■ ■ ■ ■ ■

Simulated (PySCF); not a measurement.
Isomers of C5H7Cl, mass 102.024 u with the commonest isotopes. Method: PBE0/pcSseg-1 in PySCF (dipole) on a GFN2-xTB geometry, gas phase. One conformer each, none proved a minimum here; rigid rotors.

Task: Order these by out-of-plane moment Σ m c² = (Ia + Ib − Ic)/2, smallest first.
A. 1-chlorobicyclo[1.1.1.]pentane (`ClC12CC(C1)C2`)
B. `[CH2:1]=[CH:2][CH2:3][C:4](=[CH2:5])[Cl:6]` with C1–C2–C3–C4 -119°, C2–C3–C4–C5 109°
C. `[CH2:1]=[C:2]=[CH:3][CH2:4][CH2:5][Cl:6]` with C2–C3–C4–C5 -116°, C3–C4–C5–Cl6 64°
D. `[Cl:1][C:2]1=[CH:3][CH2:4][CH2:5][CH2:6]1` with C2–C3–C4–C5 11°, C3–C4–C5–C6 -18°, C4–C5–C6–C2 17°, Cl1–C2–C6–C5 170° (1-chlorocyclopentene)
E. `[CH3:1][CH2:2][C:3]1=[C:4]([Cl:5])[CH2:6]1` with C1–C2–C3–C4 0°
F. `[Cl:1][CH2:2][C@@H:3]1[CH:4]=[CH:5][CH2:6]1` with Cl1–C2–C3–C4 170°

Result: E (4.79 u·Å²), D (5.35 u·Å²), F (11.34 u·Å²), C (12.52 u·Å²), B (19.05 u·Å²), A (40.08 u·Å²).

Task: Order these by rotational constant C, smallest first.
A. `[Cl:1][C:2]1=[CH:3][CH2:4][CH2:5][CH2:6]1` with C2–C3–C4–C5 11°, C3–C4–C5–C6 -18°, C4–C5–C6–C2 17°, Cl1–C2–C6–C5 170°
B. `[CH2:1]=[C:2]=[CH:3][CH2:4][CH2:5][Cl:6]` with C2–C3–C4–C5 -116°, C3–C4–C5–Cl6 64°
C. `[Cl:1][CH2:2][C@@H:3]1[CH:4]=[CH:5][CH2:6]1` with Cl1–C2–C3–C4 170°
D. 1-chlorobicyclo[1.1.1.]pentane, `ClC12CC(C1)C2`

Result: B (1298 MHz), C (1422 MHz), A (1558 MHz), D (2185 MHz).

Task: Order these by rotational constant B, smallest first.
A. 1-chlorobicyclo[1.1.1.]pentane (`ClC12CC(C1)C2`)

■ ■ ■ ■ ■

→ Work instruction: Could you restate, word for word, the lines above from the one with "Task: Order these by out-of-plane" to the one with "Task: Order these by rotational constant B, smallest", both included?

→ Response area:
Task: Order these by out-of-plane moment Σ m c² = (Ia + Ib − Ic)/2, smallest first.
A. 1-chlorobicyclo[1.1.1.]pentane (`ClC12CC(C1)C2`)
B. `[CH2:1]=[CH:2][CH2:3][C:4](=[CH2:5])[Cl:6]` with C1–C2–C3–C4 -119°, C2–C3–C4–C5 109°
C. `[CH2:1]=[C:2]=[CH:3][CH2:4][CH2:5][Cl:6]` with C2–C3–C4–C5 -116°, C3–C4–C5–Cl6 64°
D. `[Cl:1][C:2]1=[CH:3][CH2:4][CH2:5][CH2:6]1` with C2–C3–C4–C5 11°, C3–C4–C5–C6 -18°, C4–C5–C6–C2 17°, Cl1–C2–C6–C5 170° (1-chlorocyclopentene)
E. `[CH3:1][CH2:2][C:3]1=[C:4]([Cl:5])[CH2:6]1` with C1–C2–C3–C4 0°
F. `[Cl:1][CH2:2][C@@H:3]1[CH:4]=[CH:5][CH2:6]1` with Cl1–C2–C3–C4 170°

Result: E (4.79 u·Å²), D (5.35 u·Å²), F (11.34 u·Å²), C (12.52 u·Å²), B (19.05 u·Å²), A (40.08 u·Å²).

Task: Order these by rotational constant C, smallest first.
A. `[Cl:1][C:2]1=[CH:3][CH2:4][CH2:5][CH2:6]1` with C2–C3–C4–C5 11°, C3–C4–C5–C6 -18°, C4–C5–C6–C2 17°, Cl1–C2–C6–C5 170°
B. `[CH2:1]=[C:2]=[CH:3][CH2:4][CH2:5][Cl:6]` with C2–C3–C4–C5 -116°, C3–C4–C5–Cl6 64°
C. `[Cl:1][CH2:2][C@@H:3]1[CH:4]=[CH:5][CH2:6]1` with Cl1–C2–C3–C4 170°
D. 1-chlorobicyclo[1.1.1.]pentane, `ClC12CC(C1)C2`

Result: B (1298 MHz), C (1422 MHz), A (1558 MHz), D (2185 MHz).

Task: Order these by rotational constant B, smallest first.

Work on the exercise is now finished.